ACTION ITEM: Copy the lines of the entries exactly, from the opening one to the one holding "- k-points at the start of the run: 24", and leave out everything after.

STUDY MATERIAL Block Start
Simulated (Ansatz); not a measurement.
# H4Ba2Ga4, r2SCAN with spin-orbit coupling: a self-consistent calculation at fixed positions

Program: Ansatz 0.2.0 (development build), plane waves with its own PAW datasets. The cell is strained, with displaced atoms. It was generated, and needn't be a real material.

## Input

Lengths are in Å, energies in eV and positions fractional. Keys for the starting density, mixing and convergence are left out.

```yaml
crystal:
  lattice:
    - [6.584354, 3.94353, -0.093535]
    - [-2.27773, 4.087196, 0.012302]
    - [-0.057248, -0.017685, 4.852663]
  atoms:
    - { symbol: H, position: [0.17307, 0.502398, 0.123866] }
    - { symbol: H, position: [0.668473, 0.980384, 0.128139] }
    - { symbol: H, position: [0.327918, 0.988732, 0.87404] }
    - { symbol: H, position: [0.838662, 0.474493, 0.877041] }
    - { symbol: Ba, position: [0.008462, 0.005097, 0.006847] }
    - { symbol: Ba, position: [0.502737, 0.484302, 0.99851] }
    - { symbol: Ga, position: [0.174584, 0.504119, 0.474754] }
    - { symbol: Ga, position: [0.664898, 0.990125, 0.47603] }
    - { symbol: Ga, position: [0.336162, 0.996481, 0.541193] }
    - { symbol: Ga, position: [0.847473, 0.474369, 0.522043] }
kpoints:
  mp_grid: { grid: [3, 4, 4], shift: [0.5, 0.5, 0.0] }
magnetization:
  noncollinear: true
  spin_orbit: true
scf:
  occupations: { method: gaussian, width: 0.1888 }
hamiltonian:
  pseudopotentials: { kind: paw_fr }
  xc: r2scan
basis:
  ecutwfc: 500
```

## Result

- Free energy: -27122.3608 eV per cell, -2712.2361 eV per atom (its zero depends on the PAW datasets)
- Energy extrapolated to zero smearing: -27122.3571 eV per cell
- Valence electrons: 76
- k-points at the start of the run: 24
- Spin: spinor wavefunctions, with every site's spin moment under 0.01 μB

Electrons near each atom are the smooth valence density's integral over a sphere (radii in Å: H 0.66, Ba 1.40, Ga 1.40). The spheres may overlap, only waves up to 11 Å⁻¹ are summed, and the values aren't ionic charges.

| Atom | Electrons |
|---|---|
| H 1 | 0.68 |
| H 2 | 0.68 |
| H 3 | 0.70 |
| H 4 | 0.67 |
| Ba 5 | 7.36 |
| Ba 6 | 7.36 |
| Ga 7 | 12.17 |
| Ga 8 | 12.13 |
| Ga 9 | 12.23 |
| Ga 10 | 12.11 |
STUDY MATERIAL Block End

WRITTEN RESPONSE:
Simulated (Ansatz); not a measurement.
# H4Ba2Ga4, r2SCAN with spin-orbit coupling: a self-consistent calculation at fixed positions

Program: Ansatz 0.2.0 (development build), plane waves with its own PAW datasets. The cell is strained, with displaced atoms. It was generated, and needn't be a real material.

## Input

Lengths are in Å, energies in eV and positions fractional. Keys for the starting density, mixing and convergence are left out.

```yaml
crystal:
  lattice:
    - [6.584354, 3.94353, -0.093535]
    - [-2.27773, 4.087196, 0.012302]
    - [-0.057248, -0.017685, 4.852663]
  atoms:
    - { symbol: H, position: [0.17307, 0.502398, 0.123866] }
    - { symbol: H, position: [0.668473, 0.980384, 0.128139] }
    - { symbol: H, position: [0.327918, 0.988732, 0.87404] }
    - { symbol: H, position: [0.838662, 0.474493, 0.877041] }
    - { symbol: Ba, position: [0.008462, 0.005097, 0.006847] }
    - { symbol: Ba, position: [0.502737, 0.484302, 0.99851] }
    - { symbol: Ga, position: [0.174584, 0.504119, 0.474754] }
    - { symbol: Ga, position: [0.664898, 0.990125, 0.47603] }
    - { symbol: Ga, position: [0.336162, 0.996481, 0.541193] }
    - { symbol: Ga, position: [0.847473, 0.474369, 0.522043] }
kpoints:
  mp_grid: { grid: [3, 4, 4], shift: [0.5, 0.5, 0.0] }
magnetization:
  noncollinear: true
  spin_orbit: true
scf:
  occupations: { method: gaussian, width: 0.1888 }
hamiltonian:
  pseudopotentials: { kind: paw_fr }
  xc: r2scan
basis:
  ecutwfc: 500
```

## Result

- Free energy: -27122.3608 eV per cell, -2712.2361 eV per atom (its zero depends on the PAW datasets)
- Energy extrapolated to zero smearing: -27122.3571 eV per cell
- Valence electrons: 76
- k-points at the start of the run: 24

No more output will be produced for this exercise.